=== Data records ===
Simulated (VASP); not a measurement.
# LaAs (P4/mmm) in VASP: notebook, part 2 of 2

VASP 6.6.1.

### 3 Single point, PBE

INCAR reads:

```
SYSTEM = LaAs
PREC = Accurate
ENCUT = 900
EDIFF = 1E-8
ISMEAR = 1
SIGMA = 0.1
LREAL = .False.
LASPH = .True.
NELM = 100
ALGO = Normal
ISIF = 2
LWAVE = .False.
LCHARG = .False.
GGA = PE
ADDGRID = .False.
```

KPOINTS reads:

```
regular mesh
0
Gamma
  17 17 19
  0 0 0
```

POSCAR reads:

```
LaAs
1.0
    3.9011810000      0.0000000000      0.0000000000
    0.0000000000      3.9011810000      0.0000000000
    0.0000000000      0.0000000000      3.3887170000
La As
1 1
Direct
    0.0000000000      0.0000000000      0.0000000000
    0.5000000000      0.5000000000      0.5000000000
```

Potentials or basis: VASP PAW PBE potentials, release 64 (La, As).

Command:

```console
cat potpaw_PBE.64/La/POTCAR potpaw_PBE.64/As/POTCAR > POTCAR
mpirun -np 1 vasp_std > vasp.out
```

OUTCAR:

=== Work item ===
Retype the records in their entirety, matching each one exactly.

=== Result ===
Simulated (VASP); not a measurement.
# LaAs (P4/mmm) in VASP: notebook, part 2 of 2

VASP 6.6.1.

### 3 Single point, PBE

INCAR reads:

```
SYSTEM = LaAs
PREC = Accurate
ENCUT = 900
EDIFF = 1E-8
ISMEAR = 1
SIGMA = 0.1
LREAL = .False.
LASPH = .True.
NELM = 100
ALGO = Normal
ISIF = 2
LWAVE = .False.
LCHARG = .False.
GGA = PE
ADDGRID = .False.
```

KPOINTS reads:

```
regular mesh
0
Gamma
  17 17 19
  0 0 0
```

POSCAR reads:

```
LaAs
1.0
    3.9011810000      0.0000000000      0.0000000000
    0.0000000000      3.9011810000      0.0000000000
    0.0000000000      0.0000000000      3.3887170000
La As
1 1
Direct
    0.0000000000      0.0000000000      0.0000000000
    0.5000000000      0.5000000000      0.5000000000
```

Potentials or basis: VASP PAW PBE potentials, release 64 (La, As).

Command:

```console
cat potpaw_PBE.64/La/POTCAR potpaw_PBE.64/As/POTCAR > POTCAR
mpirun -np 1 vasp_std > vasp.out
```

OUTCAR:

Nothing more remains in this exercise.